--- Records supplied Enclosed Below ---

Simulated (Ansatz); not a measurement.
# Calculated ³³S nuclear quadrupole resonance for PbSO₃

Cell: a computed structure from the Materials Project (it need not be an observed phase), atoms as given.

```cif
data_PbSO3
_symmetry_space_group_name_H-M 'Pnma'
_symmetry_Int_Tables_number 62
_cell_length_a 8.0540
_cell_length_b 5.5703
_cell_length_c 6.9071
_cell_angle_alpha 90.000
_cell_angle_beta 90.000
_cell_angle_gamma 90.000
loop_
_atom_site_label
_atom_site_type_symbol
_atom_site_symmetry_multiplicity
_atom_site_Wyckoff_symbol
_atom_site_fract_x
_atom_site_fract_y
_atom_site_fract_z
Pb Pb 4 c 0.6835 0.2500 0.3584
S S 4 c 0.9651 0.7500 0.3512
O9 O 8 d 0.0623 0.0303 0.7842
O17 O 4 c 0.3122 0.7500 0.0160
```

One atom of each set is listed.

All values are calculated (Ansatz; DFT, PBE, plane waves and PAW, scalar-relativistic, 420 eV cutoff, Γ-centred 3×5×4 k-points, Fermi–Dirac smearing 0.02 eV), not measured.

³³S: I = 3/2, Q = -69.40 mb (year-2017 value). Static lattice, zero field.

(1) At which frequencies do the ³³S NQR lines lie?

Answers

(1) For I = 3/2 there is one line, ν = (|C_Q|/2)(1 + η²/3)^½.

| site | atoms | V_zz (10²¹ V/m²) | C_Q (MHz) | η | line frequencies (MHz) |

--- End of Enclosed Records supplied ---

Within the material above, output exactly the lines from the one with "All values are" through the one with "(1) For I = 3/2", end lines included, and nothing besides.

■ **Written response**
All values are calculated (Ansatz; DFT, PBE, plane waves and PAW, scalar-relativistic, 420 eV cutoff, Γ-centred 3×5×4 k-points, Fermi–Dirac smearing 0.02 eV), not measured.

³³S: I = 3/2, Q = -69.40 mb (year-2017 value). Static lattice, zero field.

(1) At which frequencies do the ³³S NQR lines lie?

Answers

(1) For I = 3/2 there is one line, ν = (|C_Q|/2)(1 + η²/3)^½.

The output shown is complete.